WORK INSTRUCTION: Only the lines of the data below from the one with "B3LYP/6-31G(d) (spherical functions)**" through the one with "### Step 2." are wanted. Repeat them exactly.

RECORDED DATA:
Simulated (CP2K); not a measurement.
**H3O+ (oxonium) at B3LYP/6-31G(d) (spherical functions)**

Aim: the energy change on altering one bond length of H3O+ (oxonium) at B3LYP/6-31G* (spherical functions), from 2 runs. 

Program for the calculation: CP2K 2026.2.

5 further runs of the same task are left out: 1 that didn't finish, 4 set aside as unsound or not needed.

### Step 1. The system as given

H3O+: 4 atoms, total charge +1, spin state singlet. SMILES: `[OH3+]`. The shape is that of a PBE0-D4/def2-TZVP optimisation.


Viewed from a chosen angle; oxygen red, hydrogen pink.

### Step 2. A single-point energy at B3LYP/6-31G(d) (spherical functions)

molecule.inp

ANSWER SECTION:
**H3O+ (oxonium) at B3LYP/6-31G(d) (spherical functions)**

Aim: the energy change on altering one bond length of H3O+ (oxonium) at B3LYP/6-31G* (spherical functions), from 2 runs. 

Program for the calculation: CP2K 2026.2.

5 further runs of the same task are left out: 1 that didn't finish, 4 set aside as unsound or not needed.

### Step 1. The system as given

H3O+: 4 atoms, total charge +1, spin state singlet. SMILES: `[OH3+]`. The shape is that of a PBE0-D4/def2-TZVP optimisation.


Viewed from a chosen angle; oxygen red, hydrogen pink.

### Step 2. A single-point energy at B3LYP/6-31G(d) (spherical functions)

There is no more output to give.